- [Supplied records]
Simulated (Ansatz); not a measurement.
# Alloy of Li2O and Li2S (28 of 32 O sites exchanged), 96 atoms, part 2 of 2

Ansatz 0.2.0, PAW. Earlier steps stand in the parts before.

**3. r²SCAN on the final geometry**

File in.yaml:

- [Work order]
Retype every line up to and including the one that contains "the final geometry**", beginning at the first line of the records, with no edits.

- [Solution]
Simulated (Ansatz); not a measurement.
# Alloy of Li2O and Li2S (28 of 32 O sites exchanged), 96 atoms, part 2 of 2

Ansatz 0.2.0, PAW. Earlier steps stand in the parts before.

**3. r²SCAN on the final geometry**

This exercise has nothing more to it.